Take the data from its first line. Print each line exactly until the line containing "Question: What does it give for the space" has been printed too.

»»

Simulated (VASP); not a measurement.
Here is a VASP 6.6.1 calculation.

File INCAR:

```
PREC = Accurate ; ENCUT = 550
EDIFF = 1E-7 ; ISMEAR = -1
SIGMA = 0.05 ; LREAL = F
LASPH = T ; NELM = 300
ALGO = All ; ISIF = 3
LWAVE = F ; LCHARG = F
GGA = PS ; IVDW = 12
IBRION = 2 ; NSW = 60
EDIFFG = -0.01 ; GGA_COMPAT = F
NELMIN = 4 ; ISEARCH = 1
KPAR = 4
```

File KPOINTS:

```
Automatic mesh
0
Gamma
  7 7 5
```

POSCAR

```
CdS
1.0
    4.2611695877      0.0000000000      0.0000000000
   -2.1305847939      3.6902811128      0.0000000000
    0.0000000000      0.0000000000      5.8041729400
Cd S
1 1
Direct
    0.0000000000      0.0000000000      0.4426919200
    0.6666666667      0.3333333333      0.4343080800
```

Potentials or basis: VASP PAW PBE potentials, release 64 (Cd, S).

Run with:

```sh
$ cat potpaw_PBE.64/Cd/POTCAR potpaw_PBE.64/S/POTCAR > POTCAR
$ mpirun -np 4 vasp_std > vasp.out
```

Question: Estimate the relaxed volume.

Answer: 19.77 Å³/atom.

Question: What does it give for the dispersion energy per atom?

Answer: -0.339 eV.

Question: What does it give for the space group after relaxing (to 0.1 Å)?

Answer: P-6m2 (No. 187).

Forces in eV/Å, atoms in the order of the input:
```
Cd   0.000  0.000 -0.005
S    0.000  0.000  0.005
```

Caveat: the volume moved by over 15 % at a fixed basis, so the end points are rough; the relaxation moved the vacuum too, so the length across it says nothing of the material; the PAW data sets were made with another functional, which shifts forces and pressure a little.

««

Task output
Simulated (VASP); not a measurement.
Here is a VASP 6.6.1 calculation.

File INCAR:

```
PREC = Accurate ; ENCUT = 550
EDIFF = 1E-7 ; ISMEAR = -1
SIGMA = 0.05 ; LREAL = F
LASPH = T ; NELM = 300
ALGO = All ; ISIF = 3
LWAVE = F ; LCHARG = F
GGA = PS ; IVDW = 12
IBRION = 2 ; NSW = 60
EDIFFG = -0.01 ; GGA_COMPAT = F
NELMIN = 4 ; ISEARCH = 1
KPAR = 4
```

File KPOINTS:

```
Automatic mesh
0
Gamma
  7 7 5
```

POSCAR

```
CdS
1.0
    4.2611695877      0.0000000000      0.0000000000
   -2.1305847939      3.6902811128      0.0000000000
    0.0000000000      0.0000000000      5.8041729400
Cd S
1 1
Direct
    0.0000000000      0.0000000000      0.4426919200
    0.6666666667      0.3333333333      0.4343080800
```

Potentials or basis: VASP PAW PBE potentials, release 64 (Cd, S).

Run with:

```sh
$ cat potpaw_PBE.64/Cd/POTCAR potpaw_PBE.64/S/POTCAR > POTCAR
$ mpirun -np 4 vasp_std > vasp.out
```

Question: Estimate the relaxed volume.

Answer: 19.77 Å³/atom.

Question: What does it give for the dispersion energy per atom?

Answer: -0.339 eV.

Question: What does it give for the space group after relaxing (to 0.1 Å)?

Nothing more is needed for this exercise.